(ENTRIES PROVIDED Opens)

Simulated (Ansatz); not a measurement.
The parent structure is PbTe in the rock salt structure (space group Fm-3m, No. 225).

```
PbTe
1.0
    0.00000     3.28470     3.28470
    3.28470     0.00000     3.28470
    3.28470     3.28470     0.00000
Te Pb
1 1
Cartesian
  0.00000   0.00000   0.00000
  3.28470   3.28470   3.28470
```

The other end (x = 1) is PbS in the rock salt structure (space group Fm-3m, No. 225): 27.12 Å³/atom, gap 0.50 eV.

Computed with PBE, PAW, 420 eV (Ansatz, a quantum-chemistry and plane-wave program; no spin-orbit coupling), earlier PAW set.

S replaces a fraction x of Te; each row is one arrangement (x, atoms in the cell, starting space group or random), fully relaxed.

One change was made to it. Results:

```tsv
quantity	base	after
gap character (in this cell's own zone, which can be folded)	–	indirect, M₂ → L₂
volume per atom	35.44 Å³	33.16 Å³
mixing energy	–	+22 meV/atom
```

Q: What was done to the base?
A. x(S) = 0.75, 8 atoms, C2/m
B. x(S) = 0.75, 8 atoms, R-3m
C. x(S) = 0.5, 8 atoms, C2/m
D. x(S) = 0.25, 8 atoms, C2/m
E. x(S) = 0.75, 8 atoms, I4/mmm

(ENTRIES PROVIDED Closes)

With the line containing "The other end" as the last one, please set down exactly the lines of the records above from their very first line, and nothing more.

Simulated (Ansatz); not a measurement.
The parent structure is PbTe in the rock salt structure (space group Fm-3m, No. 225).

```
PbTe
1.0
    0.00000     3.28470     3.28470
    3.28470     0.00000     3.28470
    3.28470     3.28470     0.00000
Te Pb
1 1
Cartesian
  0.00000   0.00000   0.00000
  3.28470   3.28470   3.28470
```

The other end (x = 1) is PbS in the rock salt structure (space group Fm-3m, No. 225): 27.12 Å³/atom, gap 0.50 eV.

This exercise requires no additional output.